= = = = =

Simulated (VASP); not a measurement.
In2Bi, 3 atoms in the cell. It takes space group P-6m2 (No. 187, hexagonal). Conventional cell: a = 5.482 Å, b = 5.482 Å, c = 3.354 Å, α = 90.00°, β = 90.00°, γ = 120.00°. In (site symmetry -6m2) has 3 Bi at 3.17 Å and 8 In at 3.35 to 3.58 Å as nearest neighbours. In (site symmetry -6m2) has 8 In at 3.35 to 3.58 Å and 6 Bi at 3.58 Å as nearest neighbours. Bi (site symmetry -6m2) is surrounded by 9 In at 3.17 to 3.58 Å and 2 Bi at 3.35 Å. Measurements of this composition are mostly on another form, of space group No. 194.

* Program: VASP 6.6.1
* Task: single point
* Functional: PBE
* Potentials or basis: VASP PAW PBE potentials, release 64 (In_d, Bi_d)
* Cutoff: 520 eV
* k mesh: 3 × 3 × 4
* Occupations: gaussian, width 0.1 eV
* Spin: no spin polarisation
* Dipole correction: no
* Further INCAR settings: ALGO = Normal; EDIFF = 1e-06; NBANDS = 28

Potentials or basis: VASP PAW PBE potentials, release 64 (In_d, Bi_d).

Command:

= = = = =

### [Requirement]
Output all of the data again. Match it exactly.

### [Answer space]
Simulated (VASP); not a measurement.
In2Bi, 3 atoms in the cell. It takes space group P-6m2 (No. 187, hexagonal). Conventional cell: a = 5.482 Å, b = 5.482 Å, c = 3.354 Å, α = 90.00°, β = 90.00°, γ = 120.00°. In (site symmetry -6m2) has 3 Bi at 3.17 Å and 8 In at 3.35 to 3.58 Å as nearest neighbours. In (site symmetry -6m2) has 8 In at 3.35 to 3.58 Å and 6 Bi at 3.58 Å as nearest neighbours. Bi (site symmetry -6m2) is surrounded by 9 In at 3.17 to 3.58 Å and 2 Bi at 3.35 Å. Measurements of this composition are mostly on another form, of space group No. 194.

* Program: VASP 6.6.1
* Task: single point
* Functional: PBE
* Potentials or basis: VASP PAW PBE potentials, release 64 (In_d, Bi_d)
* Cutoff: 520 eV
* k mesh: 3 × 3 × 4
* Occupations: gaussian, width 0.1 eV
* Spin: no spin polarisation
* Dipole correction: no
* Further INCAR settings: ALGO = Normal; EDIFF = 1e-06; NBANDS = 28

Potentials or basis: VASP PAW PBE potentials, release 64 (In_d, Bi_d).

Command:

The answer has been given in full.